[Dataset extract — start]

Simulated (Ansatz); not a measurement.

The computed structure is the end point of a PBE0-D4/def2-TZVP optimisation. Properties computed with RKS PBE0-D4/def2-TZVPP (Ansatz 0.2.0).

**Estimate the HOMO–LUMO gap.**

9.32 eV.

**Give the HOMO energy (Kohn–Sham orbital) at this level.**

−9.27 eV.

[Dataset extract — finish]

=== Work instruction ===
Using the data above, repeat exactly the lines that begin at the line with "The computed structure" and end at the line with "at this level.**", both ends included.

=== Exercise answer ===
The computed structure is the end point of a PBE0-D4/def2-TZVP optimisation. Properties computed with RKS PBE0-D4/def2-TZVPP (Ansatz 0.2.0).

**Estimate the HOMO–LUMO gap.**

9.32 eV.

**Give the HOMO energy (Kohn–Sham orbital) at this level.**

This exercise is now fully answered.